__Brief__
Word for word, return the lines from the start of the entries below through the line that has "The run: single-point".

· · · · · · ·

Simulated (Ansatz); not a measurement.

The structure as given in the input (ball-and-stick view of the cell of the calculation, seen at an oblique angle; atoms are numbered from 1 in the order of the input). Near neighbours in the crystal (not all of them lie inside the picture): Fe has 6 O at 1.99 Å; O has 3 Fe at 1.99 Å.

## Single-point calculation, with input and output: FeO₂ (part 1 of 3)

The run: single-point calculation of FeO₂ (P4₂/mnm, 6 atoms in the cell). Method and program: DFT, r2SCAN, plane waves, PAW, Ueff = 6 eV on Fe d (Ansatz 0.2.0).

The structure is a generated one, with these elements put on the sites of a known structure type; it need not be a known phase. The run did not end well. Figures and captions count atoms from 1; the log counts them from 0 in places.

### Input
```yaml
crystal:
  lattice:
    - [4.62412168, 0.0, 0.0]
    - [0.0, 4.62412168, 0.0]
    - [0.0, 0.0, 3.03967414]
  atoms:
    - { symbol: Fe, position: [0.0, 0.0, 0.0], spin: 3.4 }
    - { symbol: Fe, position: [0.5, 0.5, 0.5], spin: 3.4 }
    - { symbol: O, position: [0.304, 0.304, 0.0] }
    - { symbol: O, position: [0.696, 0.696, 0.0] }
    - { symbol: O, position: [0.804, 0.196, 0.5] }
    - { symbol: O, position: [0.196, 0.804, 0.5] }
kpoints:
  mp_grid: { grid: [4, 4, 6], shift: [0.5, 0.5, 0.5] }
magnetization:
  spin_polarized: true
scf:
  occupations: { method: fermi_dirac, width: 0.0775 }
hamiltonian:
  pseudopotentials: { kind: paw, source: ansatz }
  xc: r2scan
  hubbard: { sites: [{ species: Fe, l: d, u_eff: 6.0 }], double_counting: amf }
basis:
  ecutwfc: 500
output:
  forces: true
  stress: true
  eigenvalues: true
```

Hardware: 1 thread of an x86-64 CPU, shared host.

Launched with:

· · · · · · ·

__Answer space__
Simulated (Ansatz); not a measurement.

The structure as given in the input (ball-and-stick view of the cell of the calculation, seen at an oblique angle; atoms are numbered from 1 in the order of the input). Near neighbours in the crystal (not all of them lie inside the picture): Fe has 6 O at 1.99 Å; O has 3 Fe at 1.99 Å.

## Single-point calculation, with input and output: FeO₂ (part 1 of 3)

The run: single-point calculation of FeO₂ (P4₂/mnm, 6 atoms in the cell). Method and program: DFT, r2SCAN, plane waves, PAW, Ueff = 6 eV on Fe d (Ansatz 0.2.0).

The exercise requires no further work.